* Requirement:
Would you return the lines between the one holding "How does a plane-wave" and the one holding "Quantum ESPRESSO 7.5", inclusive, and only those, exactly as they stand in the listing below?

### Records provided

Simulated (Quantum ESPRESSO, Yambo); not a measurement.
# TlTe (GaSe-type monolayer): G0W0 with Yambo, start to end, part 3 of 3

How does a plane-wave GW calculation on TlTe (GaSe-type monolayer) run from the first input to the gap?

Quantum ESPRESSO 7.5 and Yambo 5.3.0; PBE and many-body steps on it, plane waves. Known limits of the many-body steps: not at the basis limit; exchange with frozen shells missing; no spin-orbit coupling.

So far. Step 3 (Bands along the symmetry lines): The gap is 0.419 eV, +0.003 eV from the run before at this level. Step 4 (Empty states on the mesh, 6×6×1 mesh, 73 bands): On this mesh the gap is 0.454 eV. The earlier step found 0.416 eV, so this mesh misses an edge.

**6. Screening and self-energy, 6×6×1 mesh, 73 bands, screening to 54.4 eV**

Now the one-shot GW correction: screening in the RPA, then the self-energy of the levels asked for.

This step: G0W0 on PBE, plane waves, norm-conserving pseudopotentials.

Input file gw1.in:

######

* Expected answer:
How does a plane-wave GW calculation on TlTe (GaSe-type monolayer) run from the first input to the gap?

Quantum ESPRESSO 7.5 and Yambo 5.3.0; PBE and many-body steps on it, plane waves. Known limits of the many-body steps: not at the basis limit; exchange with frozen shells missing; no spin-orbit coupling.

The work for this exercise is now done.